Input data Start Marker

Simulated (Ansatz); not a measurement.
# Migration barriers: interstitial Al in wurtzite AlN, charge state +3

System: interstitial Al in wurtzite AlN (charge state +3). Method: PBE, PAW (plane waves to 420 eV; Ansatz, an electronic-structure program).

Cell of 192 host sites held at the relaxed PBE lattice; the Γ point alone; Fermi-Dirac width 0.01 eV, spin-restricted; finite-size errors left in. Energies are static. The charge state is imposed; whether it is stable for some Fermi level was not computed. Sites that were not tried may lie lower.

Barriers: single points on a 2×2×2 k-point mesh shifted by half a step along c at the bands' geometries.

Input data End Marker

_Work item:_
Reproduce the material above exactly; please quote every line of it.

_Response:_
Simulated (Ansatz); not a measurement.
# Migration barriers: interstitial Al in wurtzite AlN, charge state +3

System: interstitial Al in wurtzite AlN (charge state +3). Method: PBE, PAW (plane waves to 420 eV; Ansatz, an electronic-structure program).

Cell of 192 host sites held at the relaxed PBE lattice; the Γ point alone; Fermi-Dirac width 0.01 eV, spin-restricted; finite-size errors left in. Energies are static. The charge state is imposed; whether it is stable for some Fermi level was not computed. Sites that were not tried may lie lower.

Barriers: single points on a 2×2×2 k-point mesh shifted by half a step along c at the bands' geometries.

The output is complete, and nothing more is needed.